* [Supplied records]:
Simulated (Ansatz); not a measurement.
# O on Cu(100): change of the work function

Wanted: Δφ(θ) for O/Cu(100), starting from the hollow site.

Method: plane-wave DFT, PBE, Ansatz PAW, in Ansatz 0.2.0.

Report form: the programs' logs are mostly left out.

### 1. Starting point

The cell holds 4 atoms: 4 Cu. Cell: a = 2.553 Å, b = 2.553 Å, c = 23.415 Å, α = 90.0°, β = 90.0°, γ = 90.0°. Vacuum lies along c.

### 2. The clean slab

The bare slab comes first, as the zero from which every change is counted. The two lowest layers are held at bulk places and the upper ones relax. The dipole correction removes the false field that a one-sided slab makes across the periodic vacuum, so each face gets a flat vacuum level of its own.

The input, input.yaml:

* [Work order]:
Print the records again in their entirety, character for character.

* [Task answer]:
Simulated (Ansatz); not a measurement.
# O on Cu(100): change of the work function

Wanted: Δφ(θ) for O/Cu(100), starting from the hollow site.

Method: plane-wave DFT, PBE, Ansatz PAW, in Ansatz 0.2.0.

Report form: the programs' logs are mostly left out.

### 1. Starting point

The cell holds 4 atoms: 4 Cu. Cell: a = 2.553 Å, b = 2.553 Å, c = 23.415 Å, α = 90.0°, β = 90.0°, γ = 90.0°. Vacuum lies along c.

### 2. The clean slab

The bare slab comes first, as the zero from which every change is counted. The two lowest layers are held at bulk places and the upper ones relax. The dipole correction removes the false field that a one-sided slab makes across the periodic vacuum, so each face gets a flat vacuum level of its own.

The input, input.yaml:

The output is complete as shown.